Records supplied

_ _ _

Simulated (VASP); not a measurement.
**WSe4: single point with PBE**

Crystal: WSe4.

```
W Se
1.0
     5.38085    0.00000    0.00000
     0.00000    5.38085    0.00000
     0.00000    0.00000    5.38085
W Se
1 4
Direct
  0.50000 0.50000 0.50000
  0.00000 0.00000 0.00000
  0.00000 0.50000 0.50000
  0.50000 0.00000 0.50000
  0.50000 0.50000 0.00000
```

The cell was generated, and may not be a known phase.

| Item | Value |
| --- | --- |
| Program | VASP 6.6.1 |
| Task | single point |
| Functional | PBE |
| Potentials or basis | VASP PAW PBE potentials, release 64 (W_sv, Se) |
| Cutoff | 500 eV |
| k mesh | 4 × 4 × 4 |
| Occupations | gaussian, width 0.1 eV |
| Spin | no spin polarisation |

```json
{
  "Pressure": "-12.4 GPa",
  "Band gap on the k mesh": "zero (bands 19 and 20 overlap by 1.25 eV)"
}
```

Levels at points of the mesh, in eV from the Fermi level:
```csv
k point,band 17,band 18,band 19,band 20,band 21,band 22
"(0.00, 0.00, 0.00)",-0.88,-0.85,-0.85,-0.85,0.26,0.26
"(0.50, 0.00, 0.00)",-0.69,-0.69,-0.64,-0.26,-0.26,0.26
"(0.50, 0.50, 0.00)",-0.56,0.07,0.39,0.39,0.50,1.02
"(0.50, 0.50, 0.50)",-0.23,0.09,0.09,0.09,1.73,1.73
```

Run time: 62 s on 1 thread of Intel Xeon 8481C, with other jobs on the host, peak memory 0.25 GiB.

_ _ _

Assigned task
Write all the entries out again exactly as they are.

Your response
Simulated (VASP); not a measurement.
**WSe4: single point with PBE**

Crystal: WSe4.

```
W Se
1.0
     5.38085    0.00000    0.00000
     0.00000    5.38085    0.00000
     0.00000    0.00000    5.38085
W Se
1 4
Direct
  0.50000 0.50000 0.50000
  0.00000 0.00000 0.00000
  0.00000 0.50000 0.50000
  0.50000 0.00000 0.50000
  0.50000 0.50000 0.00000
```

The cell was generated, and may not be a known phase.

| Item | Value |
| --- | --- |
| Program | VASP 6.6.1 |
| Task | single point |
| Functional | PBE |
| Potentials or basis | VASP PAW PBE potentials, release 64 (W_sv, Se) |
| Cutoff | 500 eV |
| k mesh | 4 × 4 × 4 |
| Occupations | gaussian, width 0.1 eV |
| Spin | no spin polarisation |

```json
{
  "Pressure": "-12.4 GPa",
  "Band gap on the k mesh": "zero (bands 19 and 20 overlap by 1.25 eV)"
}
```

Levels at points of the mesh, in eV from the Fermi level:
```csv
k point,band 17,band 18,band 19,band 20,band 21,band 22
"(0.00, 0.00, 0.00)",-0.88,-0.85,-0.85,-0.85,0.26,0.26
"(0.50, 0.00, 0.00)",-0.69,-0.69,-0.64,-0.26,-0.26,0.26
"(0.50, 0.50, 0.00)",-0.56,0.07,0.39,0.39,0.50,1.02
"(0.50, 0.50, 0.50)",-0.23,0.09,0.09,0.09,1.73,1.73
```

Run time: 62 s on 1 thread of Intel Xeon 8481C, with other jobs on the host, peak memory 0.25 GiB.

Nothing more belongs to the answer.